+ + + +

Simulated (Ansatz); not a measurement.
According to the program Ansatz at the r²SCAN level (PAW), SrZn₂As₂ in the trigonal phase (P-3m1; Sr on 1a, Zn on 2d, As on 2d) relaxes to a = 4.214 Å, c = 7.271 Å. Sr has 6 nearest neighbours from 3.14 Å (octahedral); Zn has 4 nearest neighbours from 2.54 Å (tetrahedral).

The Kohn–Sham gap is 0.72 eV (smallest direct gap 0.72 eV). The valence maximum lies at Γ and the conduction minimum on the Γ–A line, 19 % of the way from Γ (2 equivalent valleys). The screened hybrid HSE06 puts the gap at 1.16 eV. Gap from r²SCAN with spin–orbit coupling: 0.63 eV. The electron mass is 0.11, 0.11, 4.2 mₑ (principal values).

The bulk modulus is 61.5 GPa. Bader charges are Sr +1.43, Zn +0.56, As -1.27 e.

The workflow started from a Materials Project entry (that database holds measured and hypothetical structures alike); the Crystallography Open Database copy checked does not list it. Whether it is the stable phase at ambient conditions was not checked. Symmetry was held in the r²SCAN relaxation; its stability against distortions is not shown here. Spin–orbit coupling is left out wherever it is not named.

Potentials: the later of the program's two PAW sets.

+ + + +

Each line from the top of the material above through the line with "The bulk modulus" must be echoed exactly, and no other line.

_Response area_
Simulated (Ansatz); not a measurement.
According to the program Ansatz at the r²SCAN level (PAW), SrZn₂As₂ in the trigonal phase (P-3m1; Sr on 1a, Zn on 2d, As on 2d) relaxes to a = 4.214 Å, c = 7.271 Å. Sr has 6 nearest neighbours from 3.14 Å (octahedral); Zn has 4 nearest neighbours from 2.54 Å (tetrahedral).

The Kohn–Sham gap is 0.72 eV (smallest direct gap 0.72 eV). The valence maximum lies at Γ and the conduction minimum on the Γ–A line, 19 % of the way from Γ (2 equivalent valleys). The screened hybrid HSE06 puts the gap at 1.16 eV. Gap from r²SCAN with spin–orbit coupling: 0.63 eV. The electron mass is 0.11, 0.11, 4.2 mₑ (principal values).

The bulk modulus is 61.5 GPa. Bader charges are Sr +1.43, Zn +0.56, As -1.27 e.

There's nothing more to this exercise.